__________
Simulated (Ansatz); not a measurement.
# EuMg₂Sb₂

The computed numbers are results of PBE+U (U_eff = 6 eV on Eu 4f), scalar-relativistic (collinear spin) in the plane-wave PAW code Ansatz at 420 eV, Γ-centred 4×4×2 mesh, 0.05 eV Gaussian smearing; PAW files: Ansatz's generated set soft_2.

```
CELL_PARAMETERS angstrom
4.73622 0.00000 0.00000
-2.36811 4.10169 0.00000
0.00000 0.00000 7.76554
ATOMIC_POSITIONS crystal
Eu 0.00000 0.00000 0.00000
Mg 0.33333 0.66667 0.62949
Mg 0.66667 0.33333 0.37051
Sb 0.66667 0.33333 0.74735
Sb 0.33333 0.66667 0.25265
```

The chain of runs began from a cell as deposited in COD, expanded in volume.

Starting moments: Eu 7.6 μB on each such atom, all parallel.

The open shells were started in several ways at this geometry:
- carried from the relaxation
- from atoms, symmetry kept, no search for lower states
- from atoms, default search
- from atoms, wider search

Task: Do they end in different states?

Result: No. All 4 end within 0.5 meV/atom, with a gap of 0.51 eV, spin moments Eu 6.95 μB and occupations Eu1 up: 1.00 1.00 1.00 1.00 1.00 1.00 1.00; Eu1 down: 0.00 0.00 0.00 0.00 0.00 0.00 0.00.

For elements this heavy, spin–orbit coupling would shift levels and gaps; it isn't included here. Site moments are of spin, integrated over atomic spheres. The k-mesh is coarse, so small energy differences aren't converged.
__________

→ Brief
Write out exactly the lines from the beginning of the material above through the line with "Task: Do they end in different states?", including both and omitting all others.

→ Task output
Simulated (Ansatz); not a measurement.
# EuMg₂Sb₂

The computed numbers are results of PBE+U (U_eff = 6 eV on Eu 4f), scalar-relativistic (collinear spin) in the plane-wave PAW code Ansatz at 420 eV, Γ-centred 4×4×2 mesh, 0.05 eV Gaussian smearing; PAW files: Ansatz's generated set soft_2.

```
CELL_PARAMETERS angstrom
4.73622 0.00000 0.00000
-2.36811 4.10169 0.00000
0.00000 0.00000 7.76554
ATOMIC_POSITIONS crystal
Eu 0.00000 0.00000 0.00000
Mg 0.33333 0.66667 0.62949
Mg 0.66667 0.33333 0.37051
Sb 0.66667 0.33333 0.74735
Sb 0.33333 0.66667 0.25265
```

The chain of runs began from a cell as deposited in COD, expanded in volume.

Starting moments: Eu 7.6 μB on each such atom, all parallel.

The open shells were started in several ways at this geometry:
- carried from the relaxation
- from atoms, symmetry kept, no search for lower states
- from atoms, default search
- from atoms, wider search

Task: Do they end in different states?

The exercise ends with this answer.